■ RECORD EXTRACTS:
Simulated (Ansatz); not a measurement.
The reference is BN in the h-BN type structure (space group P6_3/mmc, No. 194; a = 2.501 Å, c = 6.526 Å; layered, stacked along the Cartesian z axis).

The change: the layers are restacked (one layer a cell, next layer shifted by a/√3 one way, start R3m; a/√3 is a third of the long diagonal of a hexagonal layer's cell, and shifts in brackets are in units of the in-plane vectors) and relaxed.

■ BRIEF: Once more, write down the full material exactly as it appears.

■ ANSWER SPACE:
Simulated (Ansatz); not a measurement.
The reference is BN in the h-BN type structure (space group P6_3/mmc, No. 194; a = 2.501 Å, c = 6.526 Å; layered, stacked along the Cartesian z axis).

The change: the layers are restacked (one layer a cell, next layer shifted by a/√3 one way, start R3m; a/√3 is a third of the long diagonal of a hexagonal layer's cell, and shifts in brackets are in units of the in-plane vectors) and relaxed.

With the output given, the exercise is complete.